**ACTION ITEM**
What comes back must be the data itself, retyped exactly.

**RECORD SET**
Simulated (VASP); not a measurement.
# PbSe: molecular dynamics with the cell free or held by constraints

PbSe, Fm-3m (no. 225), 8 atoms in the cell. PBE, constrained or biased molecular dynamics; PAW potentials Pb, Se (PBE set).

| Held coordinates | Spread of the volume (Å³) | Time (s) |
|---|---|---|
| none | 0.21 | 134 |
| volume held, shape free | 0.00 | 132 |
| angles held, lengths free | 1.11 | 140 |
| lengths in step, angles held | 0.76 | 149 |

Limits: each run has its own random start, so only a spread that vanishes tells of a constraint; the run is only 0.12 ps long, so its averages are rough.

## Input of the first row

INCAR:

**TASK SOLUTION**
Simulated (VASP); not a measurement.
# PbSe: molecular dynamics with the cell free or held by constraints

PbSe, Fm-3m (no. 225), 8 atoms in the cell. PBE, constrained or biased molecular dynamics; PAW potentials Pb, Se (PBE set).

| Held coordinates | Spread of the volume (Å³) | Time (s) |
|---|---|---|
| none | 0.21 | 134 |
| volume held, shape free | 0.00 | 132 |
| angles held, lengths free | 1.11 | 140 |
| lengths in step, angles held | 0.76 | 149 |

Limits: each run has its own random start, so only a spread that vanishes tells of a constraint; the run is only 0.12 ps long, so its averages are rough.

## Input of the first row

INCAR:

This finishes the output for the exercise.